- WORK ITEM -
Your task is to quote the listing below exactly, beginning with its first line and ending on the line bearing "Output of a".

-- DATA PROVIDED follows --
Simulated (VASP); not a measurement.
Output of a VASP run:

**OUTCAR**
-- DATA PROVIDED concluded --

- TASK ANSWER -
Simulated (VASP); not a measurement.
Output of a VASP run:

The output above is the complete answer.